**EXERCISE**
The full listing below should be repeated exactly.

**RECORD EXCERPTS**
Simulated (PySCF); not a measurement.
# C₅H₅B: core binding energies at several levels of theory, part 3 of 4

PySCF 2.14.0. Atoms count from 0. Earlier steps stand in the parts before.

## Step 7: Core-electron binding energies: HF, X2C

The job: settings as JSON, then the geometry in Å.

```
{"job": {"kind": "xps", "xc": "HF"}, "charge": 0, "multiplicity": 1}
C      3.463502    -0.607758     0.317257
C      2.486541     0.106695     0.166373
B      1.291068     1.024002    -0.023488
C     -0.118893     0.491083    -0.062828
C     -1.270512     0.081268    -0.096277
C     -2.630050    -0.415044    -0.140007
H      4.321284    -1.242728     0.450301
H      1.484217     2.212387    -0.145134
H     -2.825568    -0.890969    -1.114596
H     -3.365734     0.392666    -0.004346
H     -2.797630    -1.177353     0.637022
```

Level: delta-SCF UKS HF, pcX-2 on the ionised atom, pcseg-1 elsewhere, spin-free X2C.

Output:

**ANSWER SECTION**
Simulated (PySCF); not a measurement.
# C₅H₅B: core binding energies at several levels of theory, part 3 of 4

PySCF 2.14.0. Atoms count from 0. Earlier steps stand in the parts before.

## Step 7: Core-electron binding energies: HF, X2C

The job: settings as JSON, then the geometry in Å.

```
{"job": {"kind": "xps", "xc": "HF"}, "charge": 0, "multiplicity": 1}
C      3.463502    -0.607758     0.317257
C      2.486541     0.106695     0.166373
B      1.291068     1.024002    -0.023488
C     -0.118893     0.491083    -0.062828
C     -1.270512     0.081268    -0.096277
C     -2.630050    -0.415044    -0.140007
H      4.321284    -1.242728     0.450301
H      1.484217     2.212387    -0.145134
H     -2.825568    -0.890969    -1.114596
H     -3.365734     0.392666    -0.004346
H     -2.797630    -1.177353     0.637022
```

Level: delta-SCF UKS HF, pcX-2 on the ionised atom, pcseg-1 elsewhere, spin-free X2C.

Output:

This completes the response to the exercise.